• **DATA EXTRACT**:
###

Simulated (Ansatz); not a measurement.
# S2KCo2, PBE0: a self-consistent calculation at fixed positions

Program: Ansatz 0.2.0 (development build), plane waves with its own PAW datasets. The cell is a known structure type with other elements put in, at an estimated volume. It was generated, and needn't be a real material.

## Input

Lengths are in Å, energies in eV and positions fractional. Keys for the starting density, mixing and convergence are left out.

###

• **ASSIGNMENT**:
An exact transcription of all the entries is needed.

• **WRITTEN ANSWER**:
Simulated (Ansatz); not a measurement.
# S2KCo2, PBE0: a self-consistent calculation at fixed positions

Program: Ansatz 0.2.0 (development build), plane waves with its own PAW datasets. The cell is a known structure type with other elements put in, at an estimated volume. It was generated, and needn't be a real material.

## Input

Lengths are in Å, energies in eV and positions fractional. Keys for the starting density, mixing and convergence are left out.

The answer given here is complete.